Write out the listing below exactly, beginning at its first line and ending with the line that contains "C2H8BClSi: 13 atoms, total".

══ DATASET EXCERPTS
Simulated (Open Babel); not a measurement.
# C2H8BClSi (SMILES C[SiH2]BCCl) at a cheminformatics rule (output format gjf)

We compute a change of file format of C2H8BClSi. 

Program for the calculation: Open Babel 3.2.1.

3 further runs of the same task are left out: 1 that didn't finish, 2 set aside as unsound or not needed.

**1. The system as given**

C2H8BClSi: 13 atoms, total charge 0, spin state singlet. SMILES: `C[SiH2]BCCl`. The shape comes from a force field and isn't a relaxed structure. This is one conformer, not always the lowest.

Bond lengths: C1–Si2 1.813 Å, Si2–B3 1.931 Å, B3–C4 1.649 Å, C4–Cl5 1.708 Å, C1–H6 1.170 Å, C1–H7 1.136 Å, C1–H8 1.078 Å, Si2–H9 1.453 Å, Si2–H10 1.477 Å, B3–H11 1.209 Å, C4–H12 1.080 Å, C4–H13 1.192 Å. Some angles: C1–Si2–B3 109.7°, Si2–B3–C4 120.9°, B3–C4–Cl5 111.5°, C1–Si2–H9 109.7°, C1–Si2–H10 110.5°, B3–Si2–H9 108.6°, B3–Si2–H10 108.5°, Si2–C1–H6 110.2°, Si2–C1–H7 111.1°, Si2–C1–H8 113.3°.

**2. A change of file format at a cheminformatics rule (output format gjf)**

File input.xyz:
════

• [EXERCISE SOLUTION]:
Simulated (Open Babel); not a measurement.
# C2H8BClSi (SMILES C[SiH2]BCCl) at a cheminformatics rule (output format gjf)

We compute a change of file format of C2H8BClSi. 

Program for the calculation: Open Babel 3.2.1.

3 further runs of the same task are left out: 1 that didn't finish, 2 set aside as unsound or not needed.

**1. The system as given**

C2H8BClSi: 13 atoms, total charge 0, spin state singlet. SMILES: `C[SiH2]BCCl`. The shape comes from a force field and isn't a relaxed structure. This is one conformer, not always the lowest.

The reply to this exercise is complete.